### Given information
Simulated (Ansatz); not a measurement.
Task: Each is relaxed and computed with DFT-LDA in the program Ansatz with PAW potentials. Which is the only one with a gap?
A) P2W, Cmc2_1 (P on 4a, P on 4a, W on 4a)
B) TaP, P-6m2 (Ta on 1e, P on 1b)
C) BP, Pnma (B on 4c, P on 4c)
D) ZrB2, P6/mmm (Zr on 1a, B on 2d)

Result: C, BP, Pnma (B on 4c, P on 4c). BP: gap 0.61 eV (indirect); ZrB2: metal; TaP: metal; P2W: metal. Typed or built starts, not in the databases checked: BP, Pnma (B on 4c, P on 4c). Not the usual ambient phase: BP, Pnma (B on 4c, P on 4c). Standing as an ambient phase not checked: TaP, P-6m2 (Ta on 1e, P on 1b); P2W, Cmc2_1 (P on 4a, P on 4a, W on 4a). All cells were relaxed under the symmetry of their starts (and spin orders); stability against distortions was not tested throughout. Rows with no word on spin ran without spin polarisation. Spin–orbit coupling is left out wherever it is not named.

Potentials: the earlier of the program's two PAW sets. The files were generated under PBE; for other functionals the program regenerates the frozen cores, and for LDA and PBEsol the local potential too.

### Requirement
Repeat the material exactly. Begin with its first line and end with the line that has "Result: C, BP, Pnma".

### Exercise solution
Simulated (Ansatz); not a measurement.
Task: Each is relaxed and computed with DFT-LDA in the program Ansatz with PAW potentials. Which is the only one with a gap?
A) P2W, Cmc2_1 (P on 4a, P on 4a, W on 4a)
B) TaP, P-6m2 (Ta on 1e, P on 1b)
C) BP, Pnma (B on 4c, P on 4c)
D) ZrB2, P6/mmm (Zr on 1a, B on 2d)

Result: C, BP, Pnma (B on 4c, P on 4c). BP: gap 0.61 eV (indirect); ZrB2: metal; TaP: metal; P2W: metal. Typed or built starts, not in the databases checked: BP, Pnma (B on 4c, P on 4c). Not the usual ambient phase: BP, Pnma (B on 4c, P on 4c). Standing as an ambient phase not checked: TaP, P-6m2 (Ta on 1e, P on 1b); P2W, Cmc2_1 (P on 4a, P on 4a, W on 4a). All cells were relaxed under the symmetry of their starts (and spin orders); stability against distortions was not tested throughout. Rows with no word on spin ran without spin polarisation. Spin–orbit coupling is left out wherever it is not named.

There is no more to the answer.